» Data section
*-*-*

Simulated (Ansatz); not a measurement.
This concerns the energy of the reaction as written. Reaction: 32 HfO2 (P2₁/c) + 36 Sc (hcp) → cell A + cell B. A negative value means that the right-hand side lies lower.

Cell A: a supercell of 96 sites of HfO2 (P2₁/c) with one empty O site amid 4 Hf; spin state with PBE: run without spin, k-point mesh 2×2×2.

*-*-*

» Assignment
Write out the listing above, keeping every word exactly.

» Task result
Simulated (Ansatz); not a measurement.
This concerns the energy of the reaction as written. Reaction: 32 HfO2 (P2₁/c) + 36 Sc (hcp) → cell A + cell B. A negative value means that the right-hand side lies lower.

Cell A: a supercell of 96 sites of HfO2 (P2₁/c) with one empty O site amid 4 Hf; spin state with PBE: run without spin, k-point mesh 2×2×2.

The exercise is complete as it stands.